> **Material supplied**:
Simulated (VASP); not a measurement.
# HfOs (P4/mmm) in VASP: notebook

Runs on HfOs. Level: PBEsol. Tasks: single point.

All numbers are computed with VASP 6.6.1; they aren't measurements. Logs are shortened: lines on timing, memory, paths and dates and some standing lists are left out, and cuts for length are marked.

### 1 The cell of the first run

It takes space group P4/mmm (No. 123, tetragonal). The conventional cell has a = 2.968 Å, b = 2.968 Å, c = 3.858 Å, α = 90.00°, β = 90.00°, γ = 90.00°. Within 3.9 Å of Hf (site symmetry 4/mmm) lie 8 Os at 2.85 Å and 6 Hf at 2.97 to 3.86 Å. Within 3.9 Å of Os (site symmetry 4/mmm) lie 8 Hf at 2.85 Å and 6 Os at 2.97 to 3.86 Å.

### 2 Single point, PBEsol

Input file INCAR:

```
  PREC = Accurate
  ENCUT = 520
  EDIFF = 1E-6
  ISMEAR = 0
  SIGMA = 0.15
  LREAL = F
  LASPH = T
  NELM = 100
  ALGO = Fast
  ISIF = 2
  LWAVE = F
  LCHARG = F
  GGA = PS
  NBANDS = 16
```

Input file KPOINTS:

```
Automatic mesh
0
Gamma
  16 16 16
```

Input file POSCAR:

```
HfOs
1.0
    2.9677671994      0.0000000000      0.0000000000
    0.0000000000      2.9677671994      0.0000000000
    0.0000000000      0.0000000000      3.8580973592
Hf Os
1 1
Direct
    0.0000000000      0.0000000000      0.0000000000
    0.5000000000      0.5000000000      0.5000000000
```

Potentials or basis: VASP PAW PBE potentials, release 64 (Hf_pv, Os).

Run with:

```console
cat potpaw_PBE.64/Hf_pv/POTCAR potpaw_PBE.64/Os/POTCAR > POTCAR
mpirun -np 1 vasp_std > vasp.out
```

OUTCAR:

> **Task item**:
In the listing above, find the line with "### 1 The cell of the first run" and the line with "### 2 Single point, PBEsol". Output those two lines and every line between them, exactly as written.

> **Response box**:
### 1 The cell of the first run

It takes space group P4/mmm (No. 123, tetragonal). The conventional cell has a = 2.968 Å, b = 2.968 Å, c = 3.858 Å, α = 90.00°, β = 90.00°, γ = 90.00°. Within 3.9 Å of Hf (site symmetry 4/mmm) lie 8 Os at 2.85 Å and 6 Hf at 2.97 to 3.86 Å. Within 3.9 Å of Os (site symmetry 4/mmm) lie 8 Hf at 2.85 Å and 6 Os at 2.97 to 3.86 Å.

### 2 Single point, PBEsol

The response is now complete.